───── Dataset content ─────

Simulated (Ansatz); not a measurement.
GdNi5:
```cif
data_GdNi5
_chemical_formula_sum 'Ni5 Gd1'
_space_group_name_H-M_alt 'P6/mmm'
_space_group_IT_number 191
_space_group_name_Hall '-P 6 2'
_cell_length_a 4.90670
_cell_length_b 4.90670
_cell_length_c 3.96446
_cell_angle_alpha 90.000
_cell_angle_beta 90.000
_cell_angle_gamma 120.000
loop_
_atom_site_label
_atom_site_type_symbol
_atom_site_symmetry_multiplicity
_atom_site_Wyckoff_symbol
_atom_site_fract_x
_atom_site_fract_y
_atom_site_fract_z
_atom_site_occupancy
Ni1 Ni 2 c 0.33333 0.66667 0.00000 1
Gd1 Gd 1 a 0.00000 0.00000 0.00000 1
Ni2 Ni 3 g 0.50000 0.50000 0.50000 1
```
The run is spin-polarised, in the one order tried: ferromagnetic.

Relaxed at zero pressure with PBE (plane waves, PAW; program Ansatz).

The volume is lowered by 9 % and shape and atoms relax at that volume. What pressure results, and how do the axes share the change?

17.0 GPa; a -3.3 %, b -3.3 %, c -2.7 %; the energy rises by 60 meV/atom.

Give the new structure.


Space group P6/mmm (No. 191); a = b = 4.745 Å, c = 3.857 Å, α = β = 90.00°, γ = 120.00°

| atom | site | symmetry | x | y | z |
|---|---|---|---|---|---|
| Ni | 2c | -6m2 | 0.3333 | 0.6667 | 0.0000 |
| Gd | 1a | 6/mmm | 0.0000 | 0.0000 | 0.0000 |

─────

__Exercise__
Quote the listing above from its first line to the line with "0.6667 | 0.0000 |", inclusive, and add nothing.

__Written response__
Simulated (Ansatz); not a measurement.
GdNi5:
```cif
data_GdNi5
_chemical_formula_sum 'Ni5 Gd1'
_space_group_name_H-M_alt 'P6/mmm'
_space_group_IT_number 191
_space_group_name_Hall '-P 6 2'
_cell_length_a 4.90670
_cell_length_b 4.90670
_cell_length_c 3.96446
_cell_angle_alpha 90.000
_cell_angle_beta 90.000
_cell_angle_gamma 120.000
loop_
_atom_site_label
_atom_site_type_symbol
_atom_site_symmetry_multiplicity
_atom_site_Wyckoff_symbol
_atom_site_fract_x
_atom_site_fract_y
_atom_site_fract_z
_atom_site_occupancy
Ni1 Ni 2 c 0.33333 0.66667 0.00000 1
Gd1 Gd 1 a 0.00000 0.00000 0.00000 1
Ni2 Ni 3 g 0.50000 0.50000 0.50000 1
```
The run is spin-polarised, in the one order tried: ferromagnetic.

Relaxed at zero pressure with PBE (plane waves, PAW; program Ansatz).

The volume is lowered by 9 % and shape and atoms relax at that volume. What pressure results, and how do the axes share the change?

17.0 GPa; a -3.3 %, b -3.3 %, c -2.7 %; the energy rises by 60 meV/atom.

Give the new structure.


Space group P6/mmm (No. 191); a = b = 4.745 Å, c = 3.857 Å, α = β = 90.00°, γ = 120.00°

| atom | site | symmetry | x | y | z |
|---|---|---|---|---|---|
| Ni | 2c | -6m2 | 0.3333 | 0.6667 | 0.0000 |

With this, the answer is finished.